Material shown:
'''

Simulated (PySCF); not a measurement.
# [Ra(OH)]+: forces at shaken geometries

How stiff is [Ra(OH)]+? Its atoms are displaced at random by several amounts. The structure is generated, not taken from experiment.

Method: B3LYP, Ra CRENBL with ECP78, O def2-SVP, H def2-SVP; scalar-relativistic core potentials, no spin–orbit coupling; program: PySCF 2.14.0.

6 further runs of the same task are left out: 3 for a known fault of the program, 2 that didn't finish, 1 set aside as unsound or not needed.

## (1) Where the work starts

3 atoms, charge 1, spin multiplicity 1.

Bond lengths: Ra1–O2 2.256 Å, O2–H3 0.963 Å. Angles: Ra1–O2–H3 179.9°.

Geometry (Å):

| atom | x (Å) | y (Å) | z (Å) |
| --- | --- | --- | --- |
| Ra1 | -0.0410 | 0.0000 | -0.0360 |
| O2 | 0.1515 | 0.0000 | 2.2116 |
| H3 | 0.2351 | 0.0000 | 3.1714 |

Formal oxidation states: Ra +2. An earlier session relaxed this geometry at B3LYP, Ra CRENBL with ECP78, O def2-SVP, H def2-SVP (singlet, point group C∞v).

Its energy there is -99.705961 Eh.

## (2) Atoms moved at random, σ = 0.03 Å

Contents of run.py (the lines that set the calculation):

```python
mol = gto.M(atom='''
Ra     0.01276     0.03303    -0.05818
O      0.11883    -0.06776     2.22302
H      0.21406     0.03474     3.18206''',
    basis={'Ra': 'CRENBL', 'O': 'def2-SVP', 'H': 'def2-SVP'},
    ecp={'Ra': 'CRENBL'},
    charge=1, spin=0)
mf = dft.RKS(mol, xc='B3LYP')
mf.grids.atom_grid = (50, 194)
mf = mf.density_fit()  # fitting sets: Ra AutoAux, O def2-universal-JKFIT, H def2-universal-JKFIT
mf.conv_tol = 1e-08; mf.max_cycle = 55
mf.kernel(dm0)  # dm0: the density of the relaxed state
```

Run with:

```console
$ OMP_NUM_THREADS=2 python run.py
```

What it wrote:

'''

Exercise:
Set down each line of the material verbatim, from the first line through the line that contains "## (1) Where the work starts".

Task solution:
Simulated (PySCF); not a measurement.
# [Ra(OH)]+: forces at shaken geometries

How stiff is [Ra(OH)]+? Its atoms are displaced at random by several amounts. The structure is generated, not taken from experiment.

Method: B3LYP, Ra CRENBL with ECP78, O def2-SVP, H def2-SVP; scalar-relativistic core potentials, no spin–orbit coupling; program: PySCF 2.14.0.

6 further runs of the same task are left out: 3 for a known fault of the program, 2 that didn't finish, 1 set aside as unsound or not needed.

## (1) Where the work starts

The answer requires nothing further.